--- START ---

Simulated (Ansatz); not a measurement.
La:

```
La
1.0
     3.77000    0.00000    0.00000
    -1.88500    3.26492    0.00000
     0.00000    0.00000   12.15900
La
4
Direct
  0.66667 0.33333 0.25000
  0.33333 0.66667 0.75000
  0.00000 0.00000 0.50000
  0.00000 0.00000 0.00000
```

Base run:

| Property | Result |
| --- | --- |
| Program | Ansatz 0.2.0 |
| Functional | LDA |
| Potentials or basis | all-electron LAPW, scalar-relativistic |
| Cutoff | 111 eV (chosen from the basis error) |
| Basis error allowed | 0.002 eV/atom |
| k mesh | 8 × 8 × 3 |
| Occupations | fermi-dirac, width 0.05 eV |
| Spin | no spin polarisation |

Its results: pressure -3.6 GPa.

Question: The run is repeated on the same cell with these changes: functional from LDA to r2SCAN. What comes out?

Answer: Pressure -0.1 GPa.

--- END ---

◆ **WORK ITEM**: After locating the line that contains "Question: The run", please copy exactly every line from the start of the records through it, and nothing else.

◆ **ANSWER BOX**:
Simulated (Ansatz); not a measurement.
La:

```
La
1.0
     3.77000    0.00000    0.00000
    -1.88500    3.26492    0.00000
     0.00000    0.00000   12.15900
La
4
Direct
  0.66667 0.33333 0.25000
  0.33333 0.66667 0.75000
  0.00000 0.00000 0.50000
  0.00000 0.00000 0.00000
```

Base run:

| Property | Result |
| --- | --- |
| Program | Ansatz 0.2.0 |
| Functional | LDA |
| Potentials or basis | all-electron LAPW, scalar-relativistic |
| Cutoff | 111 eV (chosen from the basis error) |
| Basis error allowed | 0.002 eV/atom |
| k mesh | 8 × 8 × 3 |
| Occupations | fermi-dirac, width 0.05 eV |
| Spin | no spin polarisation |

Its results: pressure -3.6 GPa.

Question: The run is repeated on the same cell with these changes: functional from LDA to r2SCAN. What comes out?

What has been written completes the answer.